— Work order —
Without any change, set down every record below.

— Material provided —
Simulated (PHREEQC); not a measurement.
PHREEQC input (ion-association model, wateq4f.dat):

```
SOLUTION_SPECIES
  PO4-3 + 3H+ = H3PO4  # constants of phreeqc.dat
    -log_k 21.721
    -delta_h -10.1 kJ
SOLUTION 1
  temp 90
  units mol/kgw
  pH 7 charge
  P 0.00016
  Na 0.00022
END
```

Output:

— Exercise answer —
Simulated (PHREEQC); not a measurement.
PHREEQC input (ion-association model, wateq4f.dat):

```
SOLUTION_SPECIES
  PO4-3 + 3H+ = H3PO4  # constants of phreeqc.dat
    -log_k 21.721
    -delta_h -10.1 kJ
SOLUTION 1
  temp 90
  units mol/kgw
  pH 7 charge
  P 0.00016
  Na 0.00022
END
```

Output:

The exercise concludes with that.